__Work instruction__
For each record below, give an exact transcription.

__Input data__
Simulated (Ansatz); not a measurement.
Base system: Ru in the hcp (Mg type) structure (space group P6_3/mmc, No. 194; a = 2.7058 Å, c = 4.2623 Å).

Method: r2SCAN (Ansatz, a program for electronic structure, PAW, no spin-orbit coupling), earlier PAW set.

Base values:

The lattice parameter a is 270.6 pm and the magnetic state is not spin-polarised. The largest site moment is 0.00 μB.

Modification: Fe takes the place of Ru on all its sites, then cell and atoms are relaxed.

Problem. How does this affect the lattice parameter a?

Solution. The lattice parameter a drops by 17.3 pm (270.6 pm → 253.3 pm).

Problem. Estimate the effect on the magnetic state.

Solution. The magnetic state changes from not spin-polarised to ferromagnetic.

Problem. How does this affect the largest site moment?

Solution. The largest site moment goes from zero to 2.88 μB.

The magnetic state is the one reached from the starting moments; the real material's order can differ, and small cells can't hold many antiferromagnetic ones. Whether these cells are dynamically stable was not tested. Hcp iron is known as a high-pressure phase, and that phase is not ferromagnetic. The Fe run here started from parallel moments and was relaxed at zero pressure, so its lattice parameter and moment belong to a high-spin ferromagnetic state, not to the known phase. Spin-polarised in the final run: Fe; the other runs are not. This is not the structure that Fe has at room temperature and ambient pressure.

__Written reply__
Simulated (Ansatz); not a measurement.
Base system: Ru in the hcp (Mg type) structure (space group P6_3/mmc, No. 194; a = 2.7058 Å, c = 4.2623 Å).

Method: r2SCAN (Ansatz, a program for electronic structure, PAW, no spin-orbit coupling), earlier PAW set.

Base values:

The lattice parameter a is 270.6 pm and the magnetic state is not spin-polarised. The largest site moment is 0.00 μB.

Modification: Fe takes the place of Ru on all its sites, then cell and atoms are relaxed.

Problem. How does this affect the lattice parameter a?

Solution. The lattice parameter a drops by 17.3 pm (270.6 pm → 253.3 pm).

Problem. Estimate the effect on the magnetic state.

Solution. The magnetic state changes from not spin-polarised to ferromagnetic.

Problem. How does this affect the largest site moment?

Solution. The largest site moment goes from zero to 2.88 μB.

The magnetic state is the one reached from the starting moments; the real material's order can differ, and small cells can't hold many antiferromagnetic ones. Whether these cells are dynamically stable was not tested. Hcp iron is known as a high-pressure phase, and that phase is not ferromagnetic. The Fe run here started from parallel moments and was relaxed at zero pressure, so its lattice parameter and moment belong to a high-spin ferromagnetic state, not to the known phase. Spin-polarised in the final run: Fe; the other runs are not. This is not the structure that Fe has at room temperature and ambient pressure.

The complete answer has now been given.